§ **WORK TASK**
Write the records out again, exactly as they stand below.

=== GIVEN DATA ===

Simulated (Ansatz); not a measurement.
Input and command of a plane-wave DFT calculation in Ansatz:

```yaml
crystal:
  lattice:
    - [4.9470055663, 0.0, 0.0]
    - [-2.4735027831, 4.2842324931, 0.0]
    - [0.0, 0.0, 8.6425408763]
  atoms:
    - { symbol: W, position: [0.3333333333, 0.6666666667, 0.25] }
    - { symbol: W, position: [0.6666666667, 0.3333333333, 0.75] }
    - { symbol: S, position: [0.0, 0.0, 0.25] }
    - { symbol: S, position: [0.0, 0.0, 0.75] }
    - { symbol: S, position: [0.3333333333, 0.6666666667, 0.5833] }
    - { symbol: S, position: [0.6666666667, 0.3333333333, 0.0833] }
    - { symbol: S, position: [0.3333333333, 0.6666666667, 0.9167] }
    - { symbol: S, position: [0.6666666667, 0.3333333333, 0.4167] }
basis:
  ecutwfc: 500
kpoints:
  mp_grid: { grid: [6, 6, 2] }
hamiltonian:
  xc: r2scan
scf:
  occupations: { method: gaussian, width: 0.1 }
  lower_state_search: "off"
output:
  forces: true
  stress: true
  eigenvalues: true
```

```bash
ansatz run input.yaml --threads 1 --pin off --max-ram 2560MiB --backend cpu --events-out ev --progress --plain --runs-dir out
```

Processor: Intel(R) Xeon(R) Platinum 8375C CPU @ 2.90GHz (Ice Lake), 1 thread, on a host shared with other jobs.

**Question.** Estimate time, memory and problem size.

===

§ **RESULT**
Simulated (Ansatz); not a measurement.
Input and command of a plane-wave DFT calculation in Ansatz:

```yaml
crystal:
  lattice:
    - [4.9470055663, 0.0, 0.0]
    - [-2.4735027831, 4.2842324931, 0.0]
    - [0.0, 0.0, 8.6425408763]
  atoms:
    - { symbol: W, position: [0.3333333333, 0.6666666667, 0.25] }
    - { symbol: W, position: [0.6666666667, 0.3333333333, 0.75] }
    - { symbol: S, position: [0.0, 0.0, 0.25] }
    - { symbol: S, position: [0.0, 0.0, 0.75] }
    - { symbol: S, position: [0.3333333333, 0.6666666667, 0.5833] }
    - { symbol: S, position: [0.6666666667, 0.3333333333, 0.0833] }
    - { symbol: S, position: [0.3333333333, 0.6666666667, 0.9167] }
    - { symbol: S, position: [0.6666666667, 0.3333333333, 0.4167] }
basis:
  ecutwfc: 500
kpoints:
  mp_grid: { grid: [6, 6, 2] }
hamiltonian:
  xc: r2scan
scf:
  occupations: { method: gaussian, width: 0.1 }
  lower_state_search: "off"
output:
  forces: true
  stress: true
  eigenvalues: true
```

```bash
ansatz run input.yaml --threads 1 --pin off --max-ram 2560MiB --backend cpu --events-out ev --progress --plain --runs-dir out
```

Processor: Intel(R) Xeon(R) Platinum 8375C CPU @ 2.90GHz (Ice Lake), 1 thread, on a host shared with other jobs.

**Question.** Estimate time, memory and problem size.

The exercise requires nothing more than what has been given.